# Work instruction
In this exercise, each record below is to be written out again exactly.

[Opening Data listing section]

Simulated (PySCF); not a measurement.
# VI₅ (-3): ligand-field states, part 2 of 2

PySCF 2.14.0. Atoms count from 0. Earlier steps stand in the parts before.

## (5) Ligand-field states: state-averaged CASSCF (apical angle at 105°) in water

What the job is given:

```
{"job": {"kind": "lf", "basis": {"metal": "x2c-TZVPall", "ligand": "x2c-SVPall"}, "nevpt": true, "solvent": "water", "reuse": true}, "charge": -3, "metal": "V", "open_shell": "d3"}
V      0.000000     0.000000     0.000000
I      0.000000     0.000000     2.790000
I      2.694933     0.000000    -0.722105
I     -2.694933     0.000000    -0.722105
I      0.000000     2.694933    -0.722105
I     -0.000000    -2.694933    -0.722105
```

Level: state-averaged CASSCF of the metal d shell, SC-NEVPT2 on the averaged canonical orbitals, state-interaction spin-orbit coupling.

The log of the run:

[Closing Data listing section]

# Written solution
Simulated (PySCF); not a measurement.
# VI₅ (-3): ligand-field states, part 2 of 2

PySCF 2.14.0. Atoms count from 0. Earlier steps stand in the parts before.

## (5) Ligand-field states: state-averaged CASSCF (apical angle at 105°) in water

What the job is given:

```
{"job": {"kind": "lf", "basis": {"metal": "x2c-TZVPall", "ligand": "x2c-SVPall"}, "nevpt": true, "solvent": "water", "reuse": true}, "charge": -3, "metal": "V", "open_shell": "d3"}
V      0.000000     0.000000     0.000000
I      0.000000     0.000000     2.790000
I      2.694933     0.000000    -0.722105
I     -2.694933     0.000000    -0.722105
I      0.000000     2.694933    -0.722105
I     -0.000000    -2.694933    -0.722105
```

Level: state-averaged CASSCF of the metal d shell, SC-NEVPT2 on the averaged canonical orbitals, state-interaction spin-orbit coupling.

The log of the run:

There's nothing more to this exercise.